Excerpted records
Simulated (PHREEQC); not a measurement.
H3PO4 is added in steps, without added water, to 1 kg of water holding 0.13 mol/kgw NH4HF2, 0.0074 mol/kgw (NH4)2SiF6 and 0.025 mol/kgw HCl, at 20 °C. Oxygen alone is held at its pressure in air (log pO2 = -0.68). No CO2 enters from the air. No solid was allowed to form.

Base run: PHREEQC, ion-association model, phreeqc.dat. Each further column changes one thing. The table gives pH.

Brief
Return the whole listing exactly.

Reply
Simulated (PHREEQC); not a measurement.
H3PO4 is added in steps, without added water, to 1 kg of water holding 0.13 mol/kgw NH4HF2, 0.0074 mol/kgw (NH4)2SiF6 and 0.025 mol/kgw HCl, at 20 °C. Oxygen alone is held at its pressure in air (log pO2 = -0.68). No CO2 enters from the air. No solid was allowed to form.

Base run: PHREEQC, ion-association model, phreeqc.dat. Each further column changes one thing. The table gives pH.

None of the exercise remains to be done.